┌────────
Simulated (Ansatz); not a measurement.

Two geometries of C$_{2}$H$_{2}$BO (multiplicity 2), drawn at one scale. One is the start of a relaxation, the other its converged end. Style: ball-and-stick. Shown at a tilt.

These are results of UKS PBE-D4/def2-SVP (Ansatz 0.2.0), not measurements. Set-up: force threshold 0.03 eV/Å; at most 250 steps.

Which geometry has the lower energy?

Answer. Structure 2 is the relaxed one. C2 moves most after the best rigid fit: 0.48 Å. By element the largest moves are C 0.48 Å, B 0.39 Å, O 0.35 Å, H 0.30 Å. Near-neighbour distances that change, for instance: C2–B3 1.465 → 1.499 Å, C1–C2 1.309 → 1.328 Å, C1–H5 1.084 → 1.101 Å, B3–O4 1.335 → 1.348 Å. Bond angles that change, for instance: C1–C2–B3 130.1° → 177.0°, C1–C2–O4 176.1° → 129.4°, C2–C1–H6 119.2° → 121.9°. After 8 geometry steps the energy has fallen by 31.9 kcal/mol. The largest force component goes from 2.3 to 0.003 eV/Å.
└────────

Without changing anything, quote the lines from the top of the data to the line that contains "Which geometry has the lower energy?", including that line.

== WRITTEN SOLUTION ==
Simulated (Ansatz); not a measurement.

Two geometries of C$_{2}$H$_{2}$BO (multiplicity 2), drawn at one scale. One is the start of a relaxation, the other its converged end. Style: ball-and-stick. Shown at a tilt.

These are results of UKS PBE-D4/def2-SVP (Ansatz 0.2.0), not measurements. Set-up: force threshold 0.03 eV/Å; at most 250 steps.

Which geometry has the lower energy?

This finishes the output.